### Record set
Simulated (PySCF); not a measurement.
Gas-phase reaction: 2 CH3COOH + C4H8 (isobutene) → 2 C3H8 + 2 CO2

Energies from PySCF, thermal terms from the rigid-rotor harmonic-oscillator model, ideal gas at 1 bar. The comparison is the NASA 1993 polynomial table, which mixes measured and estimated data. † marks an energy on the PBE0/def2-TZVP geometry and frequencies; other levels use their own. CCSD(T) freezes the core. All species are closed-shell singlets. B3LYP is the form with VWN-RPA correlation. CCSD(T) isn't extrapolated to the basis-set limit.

### Exercise
While keeping every line the same, please copy out all the records.

### Answer box
Simulated (PySCF); not a measurement.
Gas-phase reaction: 2 CH3COOH + C4H8 (isobutene) → 2 C3H8 + 2 CO2

Energies from PySCF, thermal terms from the rigid-rotor harmonic-oscillator model, ideal gas at 1 bar. The comparison is the NASA 1993 polynomial table, which mixes measured and estimated data. † marks an energy on the PBE0/def2-TZVP geometry and frequencies; other levels use their own. CCSD(T) freezes the core. All species are closed-shell singlets. B3LYP is the form with VWN-RPA correlation. CCSD(T) isn't extrapolated to the basis-set limit.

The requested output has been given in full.